:: RECORDED INFORMATION ::
┄┄┄┄┄┄┄┄┄┄

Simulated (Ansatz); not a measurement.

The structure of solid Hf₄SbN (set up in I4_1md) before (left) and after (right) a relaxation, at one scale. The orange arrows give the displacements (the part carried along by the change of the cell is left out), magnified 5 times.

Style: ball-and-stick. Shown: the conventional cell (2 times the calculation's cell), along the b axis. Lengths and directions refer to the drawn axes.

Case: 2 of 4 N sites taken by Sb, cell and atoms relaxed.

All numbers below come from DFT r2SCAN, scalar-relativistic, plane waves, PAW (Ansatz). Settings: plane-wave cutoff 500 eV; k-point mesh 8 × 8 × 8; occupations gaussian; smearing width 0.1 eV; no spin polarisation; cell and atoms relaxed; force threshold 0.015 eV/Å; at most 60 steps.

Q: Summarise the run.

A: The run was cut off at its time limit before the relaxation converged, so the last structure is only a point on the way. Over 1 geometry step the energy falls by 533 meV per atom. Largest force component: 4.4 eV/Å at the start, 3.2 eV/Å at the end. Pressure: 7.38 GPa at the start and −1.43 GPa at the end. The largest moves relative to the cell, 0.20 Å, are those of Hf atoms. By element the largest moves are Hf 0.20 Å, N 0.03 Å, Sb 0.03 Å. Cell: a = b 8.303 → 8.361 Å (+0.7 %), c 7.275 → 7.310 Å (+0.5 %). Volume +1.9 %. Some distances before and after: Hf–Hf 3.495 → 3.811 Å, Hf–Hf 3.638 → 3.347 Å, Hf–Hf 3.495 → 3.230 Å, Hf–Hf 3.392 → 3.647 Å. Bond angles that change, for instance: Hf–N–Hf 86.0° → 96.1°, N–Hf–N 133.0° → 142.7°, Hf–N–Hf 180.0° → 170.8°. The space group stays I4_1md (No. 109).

┄┄┄┄┄┄┄┄┄┄

:: REQUIRED ACTION ::
Copy the lines above exactly, beginning at the line that has "Style: ball-and-stick. Shown: the" and stopping after the line that has "Q: Summarise the run.", and omit the rest.

:: TASK ANSWER ::
Style: ball-and-stick. Shown: the conventional cell (2 times the calculation's cell), along the b axis. Lengths and directions refer to the drawn axes.

Case: 2 of 4 N sites taken by Sb, cell and atoms relaxed.

All numbers below come from DFT r2SCAN, scalar-relativistic, plane waves, PAW (Ansatz). Settings: plane-wave cutoff 500 eV; k-point mesh 8 × 8 × 8; occupations gaussian; smearing width 0.1 eV; no spin polarisation; cell and atoms relaxed; force threshold 0.015 eV/Å; at most 60 steps.

Q: Summarise the run.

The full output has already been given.